→ SUPPLIED INFORMATION
__________________________________________________

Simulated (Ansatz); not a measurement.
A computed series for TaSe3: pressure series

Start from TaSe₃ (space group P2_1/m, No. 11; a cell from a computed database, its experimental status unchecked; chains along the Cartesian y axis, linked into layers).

__________________________________________________

→ WORK REQUEST
The records above must be transcribed line for line, exactly.

→ ANSWER AREA
Simulated (Ansatz); not a measurement.
A computed series for TaSe3: pressure series

Start from TaSe₃ (space group P2_1/m, No. 11; a cell from a computed database, its experimental status unchecked; chains along the Cartesian y axis, linked into layers).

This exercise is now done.